### REQUIRED ACTION
This exercise needs all of the entries set down again, exactly as they read.

### RAW DATA

↓↓↓

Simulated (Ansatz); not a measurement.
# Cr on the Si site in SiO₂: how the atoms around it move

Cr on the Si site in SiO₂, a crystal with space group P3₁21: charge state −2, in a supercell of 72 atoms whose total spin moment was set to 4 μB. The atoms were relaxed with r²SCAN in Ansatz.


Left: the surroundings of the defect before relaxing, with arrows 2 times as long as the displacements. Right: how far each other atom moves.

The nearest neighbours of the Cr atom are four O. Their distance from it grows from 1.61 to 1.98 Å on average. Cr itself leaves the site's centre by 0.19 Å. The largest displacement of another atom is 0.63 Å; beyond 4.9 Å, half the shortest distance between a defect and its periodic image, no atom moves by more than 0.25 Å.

↑↑↑

### TASK SOLUTION
Simulated (Ansatz); not a measurement.
# Cr on the Si site in SiO₂: how the atoms around it move

Cr on the Si site in SiO₂, a crystal with space group P3₁21: charge state −2, in a supercell of 72 atoms whose total spin moment was set to 4 μB. The atoms were relaxed with r²SCAN in Ansatz.


Left: the surroundings of the defect before relaxing, with arrows 2 times as long as the displacements. Right: how far each other atom moves.

The nearest neighbours of the Cr atom are four O. Their distance from it grows from 1.61 to 1.98 Å on average. Cr itself leaves the site's centre by 0.19 Å. The largest displacement of another atom is 0.63 Å; beyond 4.9 Å, half the shortest distance between a defect and its periodic image, no atom moves by more than 0.25 Å.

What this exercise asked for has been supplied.